◇ ◇ ◇ ◇

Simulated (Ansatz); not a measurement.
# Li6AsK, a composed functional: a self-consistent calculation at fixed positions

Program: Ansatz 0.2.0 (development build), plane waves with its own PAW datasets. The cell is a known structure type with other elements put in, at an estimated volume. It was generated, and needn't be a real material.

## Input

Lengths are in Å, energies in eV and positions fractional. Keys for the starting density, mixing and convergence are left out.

◇ ◇ ◇ ◇

> _Activity_:
Please return exactly the lines from the opening line of the data above through the line with "Program: Ansatz 0.2.0", both included and nothing else.

> _Expected answer_:
Simulated (Ansatz); not a measurement.
# Li6AsK, a composed functional: a self-consistent calculation at fixed positions

Program: Ansatz 0.2.0 (development build), plane waves with its own PAW datasets. The cell is a known structure type with other elements put in, at an estimated volume. It was generated, and needn't be a real material.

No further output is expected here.